**Record set**
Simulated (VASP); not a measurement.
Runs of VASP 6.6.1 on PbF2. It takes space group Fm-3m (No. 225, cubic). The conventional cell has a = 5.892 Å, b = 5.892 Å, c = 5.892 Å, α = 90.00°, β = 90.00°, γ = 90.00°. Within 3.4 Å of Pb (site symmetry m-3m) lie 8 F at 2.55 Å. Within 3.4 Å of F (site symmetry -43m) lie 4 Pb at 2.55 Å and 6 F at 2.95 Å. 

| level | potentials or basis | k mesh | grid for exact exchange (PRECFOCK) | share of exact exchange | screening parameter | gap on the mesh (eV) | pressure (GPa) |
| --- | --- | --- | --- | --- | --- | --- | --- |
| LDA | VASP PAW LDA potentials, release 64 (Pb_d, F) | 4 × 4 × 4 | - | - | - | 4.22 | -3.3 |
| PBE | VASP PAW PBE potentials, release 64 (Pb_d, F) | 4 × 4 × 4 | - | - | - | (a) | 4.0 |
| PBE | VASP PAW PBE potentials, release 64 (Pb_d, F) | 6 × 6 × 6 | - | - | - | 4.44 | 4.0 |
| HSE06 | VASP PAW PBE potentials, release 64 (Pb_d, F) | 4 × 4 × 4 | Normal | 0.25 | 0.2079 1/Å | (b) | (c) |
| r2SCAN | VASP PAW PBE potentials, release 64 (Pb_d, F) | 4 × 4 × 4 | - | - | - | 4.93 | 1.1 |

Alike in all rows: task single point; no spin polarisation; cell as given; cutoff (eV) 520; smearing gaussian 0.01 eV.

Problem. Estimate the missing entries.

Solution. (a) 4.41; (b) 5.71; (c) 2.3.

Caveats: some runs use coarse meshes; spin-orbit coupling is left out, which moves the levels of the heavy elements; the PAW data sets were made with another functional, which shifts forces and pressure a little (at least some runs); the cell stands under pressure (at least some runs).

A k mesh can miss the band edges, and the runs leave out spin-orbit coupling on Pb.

**Required action**
Using the data above, print exactly the lines from the line that contains "4.22 | -3.3 |" through the line that contains "4.93 | 1.1 |", with both included.

**Exercise response**
| LDA | VASP PAW LDA potentials, release 64 (Pb_d, F) | 4 × 4 × 4 | - | - | - | 4.22 | -3.3 |
| PBE | VASP PAW PBE potentials, release 64 (Pb_d, F) | 4 × 4 × 4 | - | - | - | (a) | 4.0 |
| PBE | VASP PAW PBE potentials, release 64 (Pb_d, F) | 6 × 6 × 6 | - | - | - | 4.44 | 4.0 |
| HSE06 | VASP PAW PBE potentials, release 64 (Pb_d, F) | 4 × 4 × 4 | Normal | 0.25 | 0.2079 1/Å | (b) | (c) |
| r2SCAN | VASP PAW PBE potentials, release 64 (Pb_d, F) | 4 × 4 × 4 | - | - | - | 4.93 | 1.1 |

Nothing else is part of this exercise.